The data:
━━━

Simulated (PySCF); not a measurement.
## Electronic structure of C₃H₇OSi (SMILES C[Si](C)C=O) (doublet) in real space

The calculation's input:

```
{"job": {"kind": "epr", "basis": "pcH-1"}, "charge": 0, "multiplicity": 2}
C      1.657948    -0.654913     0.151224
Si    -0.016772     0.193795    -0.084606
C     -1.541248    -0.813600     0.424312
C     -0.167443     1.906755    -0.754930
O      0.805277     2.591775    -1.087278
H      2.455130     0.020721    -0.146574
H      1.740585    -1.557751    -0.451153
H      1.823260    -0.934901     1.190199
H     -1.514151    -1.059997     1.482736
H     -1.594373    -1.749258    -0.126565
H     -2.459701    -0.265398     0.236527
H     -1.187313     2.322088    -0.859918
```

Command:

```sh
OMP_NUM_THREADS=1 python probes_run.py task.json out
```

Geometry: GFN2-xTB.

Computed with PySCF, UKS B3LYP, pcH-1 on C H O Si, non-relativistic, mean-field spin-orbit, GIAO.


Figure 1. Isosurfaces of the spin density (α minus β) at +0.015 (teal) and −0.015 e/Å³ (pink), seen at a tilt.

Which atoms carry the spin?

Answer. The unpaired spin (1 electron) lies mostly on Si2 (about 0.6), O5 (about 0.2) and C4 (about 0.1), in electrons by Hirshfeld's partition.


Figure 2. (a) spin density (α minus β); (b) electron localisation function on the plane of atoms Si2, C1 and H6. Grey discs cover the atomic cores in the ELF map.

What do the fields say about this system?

━━━

Every line above must appear again in your reply, exactly as written.

Simulated (PySCF); not a measurement.
## Electronic structure of C₃H₇OSi (SMILES C[Si](C)C=O) (doublet) in real space

The calculation's input:

```
{"job": {"kind": "epr", "basis": "pcH-1"}, "charge": 0, "multiplicity": 2}
C      1.657948    -0.654913     0.151224
Si    -0.016772     0.193795    -0.084606
C     -1.541248    -0.813600     0.424312
C     -0.167443     1.906755    -0.754930
O      0.805277     2.591775    -1.087278
H      2.455130     0.020721    -0.146574
H      1.740585    -1.557751    -0.451153
H      1.823260    -0.934901     1.190199
H     -1.514151    -1.059997     1.482736
H     -1.594373    -1.749258    -0.126565
H     -2.459701    -0.265398     0.236527
H     -1.187313     2.322088    -0.859918
```

Command:

```sh
OMP_NUM_THREADS=1 python probes_run.py task.json out
```

Geometry: GFN2-xTB.

Computed with PySCF, UKS B3LYP, pcH-1 on C H O Si, non-relativistic, mean-field spin-orbit, GIAO.


Figure 1. Isosurfaces of the spin density (α minus β) at +0.015 (teal) and −0.015 e/Å³ (pink), seen at a tilt.

Which atoms carry the spin?

Answer. The unpaired spin (1 electron) lies mostly on Si2 (about 0.6), O5 (about 0.2) and C4 (about 0.1), in electrons by Hirshfeld's partition.


Figure 2. (a) spin density (α minus β); (b) electron localisation function on the plane of atoms Si2, C1 and H6. Grey discs cover the atomic cores in the ELF map.

What do the fields say about this system?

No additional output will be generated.